Work instruction: Set down exactly the first line of the entries and every line after it, through the line with "## (5) Kicked and relaxed without symmetry".

╔══
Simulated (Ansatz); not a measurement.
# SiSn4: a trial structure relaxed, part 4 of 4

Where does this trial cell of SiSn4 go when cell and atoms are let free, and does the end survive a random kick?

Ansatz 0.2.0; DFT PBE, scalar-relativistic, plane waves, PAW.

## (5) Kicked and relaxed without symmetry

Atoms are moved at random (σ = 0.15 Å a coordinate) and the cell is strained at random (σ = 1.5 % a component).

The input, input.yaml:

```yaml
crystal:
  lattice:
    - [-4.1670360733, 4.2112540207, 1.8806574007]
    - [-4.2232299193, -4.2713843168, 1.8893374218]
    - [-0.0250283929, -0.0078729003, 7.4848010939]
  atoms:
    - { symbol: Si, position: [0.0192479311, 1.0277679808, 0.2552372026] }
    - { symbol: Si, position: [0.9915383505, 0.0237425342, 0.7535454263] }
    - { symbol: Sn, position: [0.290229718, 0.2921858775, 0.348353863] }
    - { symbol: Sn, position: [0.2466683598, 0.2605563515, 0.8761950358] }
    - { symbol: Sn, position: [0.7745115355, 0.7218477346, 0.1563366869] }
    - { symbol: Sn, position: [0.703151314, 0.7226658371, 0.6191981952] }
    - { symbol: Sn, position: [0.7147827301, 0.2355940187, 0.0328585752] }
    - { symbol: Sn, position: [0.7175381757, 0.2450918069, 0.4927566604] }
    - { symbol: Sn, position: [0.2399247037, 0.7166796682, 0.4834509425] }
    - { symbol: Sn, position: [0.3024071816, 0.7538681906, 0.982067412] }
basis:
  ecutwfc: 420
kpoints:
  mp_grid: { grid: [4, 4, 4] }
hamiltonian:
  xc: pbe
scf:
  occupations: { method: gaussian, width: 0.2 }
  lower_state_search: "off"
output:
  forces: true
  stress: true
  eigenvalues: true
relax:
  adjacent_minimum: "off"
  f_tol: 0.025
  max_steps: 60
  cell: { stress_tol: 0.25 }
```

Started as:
╚══

Written reply:
Simulated (Ansatz); not a measurement.
# SiSn4: a trial structure relaxed, part 4 of 4

Where does this trial cell of SiSn4 go when cell and atoms are let free, and does the end survive a random kick?

Ansatz 0.2.0; DFT PBE, scalar-relativistic, plane waves, PAW.

## (5) Kicked and relaxed without symmetry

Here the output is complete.